Source material
──────────────────────────────

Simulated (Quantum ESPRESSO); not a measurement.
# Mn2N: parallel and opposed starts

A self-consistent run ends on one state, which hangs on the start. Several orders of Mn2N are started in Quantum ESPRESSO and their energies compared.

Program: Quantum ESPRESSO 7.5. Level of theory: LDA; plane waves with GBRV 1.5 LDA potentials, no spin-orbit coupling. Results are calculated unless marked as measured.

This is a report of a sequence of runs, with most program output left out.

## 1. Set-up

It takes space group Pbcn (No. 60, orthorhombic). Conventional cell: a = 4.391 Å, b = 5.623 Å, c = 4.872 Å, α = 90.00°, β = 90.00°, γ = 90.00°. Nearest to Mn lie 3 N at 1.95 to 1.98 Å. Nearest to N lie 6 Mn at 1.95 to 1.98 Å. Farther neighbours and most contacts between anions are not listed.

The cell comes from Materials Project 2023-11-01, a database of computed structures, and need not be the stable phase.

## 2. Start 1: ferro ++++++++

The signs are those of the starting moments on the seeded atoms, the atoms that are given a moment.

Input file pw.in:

──────────────────────────────

Required action
All of the data needs to be reproduced exactly, with no line missing.

Written response
Simulated (Quantum ESPRESSO); not a measurement.
# Mn2N: parallel and opposed starts

A self-consistent run ends on one state, which hangs on the start. Several orders of Mn2N are started in Quantum ESPRESSO and their energies compared.

Program: Quantum ESPRESSO 7.5. Level of theory: LDA; plane waves with GBRV 1.5 LDA potentials, no spin-orbit coupling. Results are calculated unless marked as measured.

This is a report of a sequence of runs, with most program output left out.

## 1. Set-up

It takes space group Pbcn (No. 60, orthorhombic). Conventional cell: a = 4.391 Å, b = 5.623 Å, c = 4.872 Å, α = 90.00°, β = 90.00°, γ = 90.00°. Nearest to Mn lie 3 N at 1.95 to 1.98 Å. Nearest to N lie 6 Mn at 1.95 to 1.98 Å. Farther neighbours and most contacts between anions are not listed.

The cell comes from Materials Project 2023-11-01, a database of computed structures, and need not be the stable phase.

## 2. Start 1: ferro ++++++++

The signs are those of the starting moments on the seeded atoms, the atoms that are given a moment.

Input file pw.in:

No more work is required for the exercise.